__Assignment__: Transcription should be exact. Include all entries.

--*--

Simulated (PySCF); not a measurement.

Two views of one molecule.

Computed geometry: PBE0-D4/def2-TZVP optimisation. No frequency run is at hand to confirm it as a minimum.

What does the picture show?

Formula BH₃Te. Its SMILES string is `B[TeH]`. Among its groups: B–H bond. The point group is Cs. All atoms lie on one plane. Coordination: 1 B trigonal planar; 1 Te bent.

--*--

__Answer area__:
Simulated (PySCF); not a measurement.

Two views of one molecule.

Computed geometry: PBE0-D4/def2-TZVP optimisation. No frequency run is at hand to confirm it as a minimum.

What does the picture show?

Formula BH₃Te. Its SMILES string is `B[TeH]`. Among its groups: B–H bond. The point group is Cs. All atoms lie on one plane. Coordination: 1 B trigonal planar; 1 Te bent.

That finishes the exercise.